## [STUDY MATERIAL]
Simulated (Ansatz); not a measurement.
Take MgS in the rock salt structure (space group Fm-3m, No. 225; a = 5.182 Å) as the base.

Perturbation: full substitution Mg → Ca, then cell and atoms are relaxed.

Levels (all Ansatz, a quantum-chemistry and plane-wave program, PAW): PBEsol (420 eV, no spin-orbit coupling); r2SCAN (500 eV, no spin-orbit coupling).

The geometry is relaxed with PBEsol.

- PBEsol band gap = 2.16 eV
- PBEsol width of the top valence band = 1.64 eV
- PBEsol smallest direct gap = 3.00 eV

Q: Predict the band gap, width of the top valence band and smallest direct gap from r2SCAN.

## [ASSIGNMENT]
Copy the data above in its entirety, exactly as given.

## [ANSWER SECTION]
Simulated (Ansatz); not a measurement.
Take MgS in the rock salt structure (space group Fm-3m, No. 225; a = 5.182 Å) as the base.

Perturbation: full substitution Mg → Ca, then cell and atoms are relaxed.

Levels (all Ansatz, a quantum-chemistry and plane-wave program, PAW): PBEsol (420 eV, no spin-orbit coupling); r2SCAN (500 eV, no spin-orbit coupling).

The geometry is relaxed with PBEsol.

- PBEsol band gap = 2.16 eV
- PBEsol width of the top valence band = 1.64 eV
- PBEsol smallest direct gap = 3.00 eV

Q: Predict the band gap, width of the top valence band and smallest direct gap from r2SCAN.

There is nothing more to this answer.